Required action:
Copy the data precisely, keeping every character.

Given records:
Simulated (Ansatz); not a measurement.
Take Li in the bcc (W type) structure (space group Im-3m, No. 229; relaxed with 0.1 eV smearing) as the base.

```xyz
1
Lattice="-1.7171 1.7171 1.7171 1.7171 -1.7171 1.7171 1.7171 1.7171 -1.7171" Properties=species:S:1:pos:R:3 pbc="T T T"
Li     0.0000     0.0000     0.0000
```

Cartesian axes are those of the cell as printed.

Problem solution:
Simulated (Ansatz); not a measurement.
Take Li in the bcc (W type) structure (space group Im-3m, No. 229; relaxed with 0.1 eV smearing) as the base.

```xyz
1
Lattice="-1.7171 1.7171 1.7171 1.7171 -1.7171 1.7171 1.7171 1.7171 -1.7171" Properties=species:S:1:pos:R:3 pbc="T T T"
Li     0.0000     0.0000     0.0000
```

Cartesian axes are those of the cell as printed.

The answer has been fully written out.